##########

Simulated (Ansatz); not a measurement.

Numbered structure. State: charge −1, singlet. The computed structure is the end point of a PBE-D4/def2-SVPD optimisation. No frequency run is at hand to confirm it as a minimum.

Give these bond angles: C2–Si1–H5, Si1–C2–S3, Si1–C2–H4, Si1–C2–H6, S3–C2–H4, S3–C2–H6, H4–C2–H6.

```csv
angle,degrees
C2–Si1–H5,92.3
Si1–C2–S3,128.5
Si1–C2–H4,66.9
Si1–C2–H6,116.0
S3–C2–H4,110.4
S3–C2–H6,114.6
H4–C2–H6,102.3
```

##########

▶ [Required action]
Copy out the entries exactly. Begin at the first line and end with the line that has "Numbered structure. State: charge".

▶ [Task response]
Simulated (Ansatz); not a measurement.

Numbered structure. State: charge −1, singlet. The computed structure is the end point of a PBE-D4/def2-SVPD optimisation. No frequency run is at hand to confirm it as a minimum.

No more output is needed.